## Work instruction:
Each record must appear in your answer exactly as it does below.

## Source data:
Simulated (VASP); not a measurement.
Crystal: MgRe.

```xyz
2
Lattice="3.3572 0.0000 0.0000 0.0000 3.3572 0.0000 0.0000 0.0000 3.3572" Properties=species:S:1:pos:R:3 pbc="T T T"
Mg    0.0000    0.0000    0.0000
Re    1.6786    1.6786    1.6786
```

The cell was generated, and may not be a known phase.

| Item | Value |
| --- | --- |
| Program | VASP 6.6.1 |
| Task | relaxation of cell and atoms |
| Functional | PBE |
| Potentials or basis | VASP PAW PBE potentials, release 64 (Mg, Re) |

## Your solution:
Simulated (VASP); not a measurement.
Crystal: MgRe.

```xyz
2
Lattice="3.3572 0.0000 0.0000 0.0000 3.3572 0.0000 0.0000 0.0000 3.3572" Properties=species:S:1:pos:R:3 pbc="T T T"
Mg    0.0000    0.0000    0.0000
Re    1.6786    1.6786    1.6786
```

The cell was generated, and may not be a known phase.

| Item | Value |
| --- | --- |
| Program | VASP 6.6.1 |
| Task | relaxation of cell and atoms |
| Functional | PBE |
| Potentials or basis | VASP PAW PBE potentials, release 64 (Mg, Re) |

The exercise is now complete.